*REQUIREMENT*.
Please reproduce the entire listing, character for character.

DATA TO EXAMINE: Begin
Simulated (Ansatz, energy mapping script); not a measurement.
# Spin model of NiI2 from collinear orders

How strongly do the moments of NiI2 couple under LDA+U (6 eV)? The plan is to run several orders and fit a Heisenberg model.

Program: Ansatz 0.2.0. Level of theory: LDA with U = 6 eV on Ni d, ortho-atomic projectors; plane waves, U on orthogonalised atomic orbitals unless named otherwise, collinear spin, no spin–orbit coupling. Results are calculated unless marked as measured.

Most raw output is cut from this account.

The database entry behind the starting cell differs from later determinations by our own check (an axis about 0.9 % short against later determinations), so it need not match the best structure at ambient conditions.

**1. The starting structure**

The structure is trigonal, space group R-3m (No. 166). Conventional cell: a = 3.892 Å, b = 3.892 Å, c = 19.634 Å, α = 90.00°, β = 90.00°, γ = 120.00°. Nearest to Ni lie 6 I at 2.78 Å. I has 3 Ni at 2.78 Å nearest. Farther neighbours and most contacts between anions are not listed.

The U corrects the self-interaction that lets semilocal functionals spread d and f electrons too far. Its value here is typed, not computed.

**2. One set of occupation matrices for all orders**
DATA TO EXAMINE: End

*ANSWER BOX*.
Simulated (Ansatz, energy mapping script); not a measurement.
# Spin model of NiI2 from collinear orders

How strongly do the moments of NiI2 couple under LDA+U (6 eV)? The plan is to run several orders and fit a Heisenberg model.

Program: Ansatz 0.2.0. Level of theory: LDA with U = 6 eV on Ni d, ortho-atomic projectors; plane waves, U on orthogonalised atomic orbitals unless named otherwise, collinear spin, no spin–orbit coupling. Results are calculated unless marked as measured.

Most raw output is cut from this account.

The database entry behind the starting cell differs from later determinations by our own check (an axis about 0.9 % short against later determinations), so it need not match the best structure at ambient conditions.

**1. The starting structure**

The structure is trigonal, space group R-3m (No. 166). Conventional cell: a = 3.892 Å, b = 3.892 Å, c = 19.634 Å, α = 90.00°, β = 90.00°, γ = 120.00°. Nearest to Ni lie 6 I at 2.78 Å. I has 3 Ni at 2.78 Å nearest. Farther neighbours and most contacts between anions are not listed.

The U corrects the self-interaction that lets semilocal functionals spread d and f electrons too far. Its value here is typed, not computed.

**2. One set of occupation matrices for all orders**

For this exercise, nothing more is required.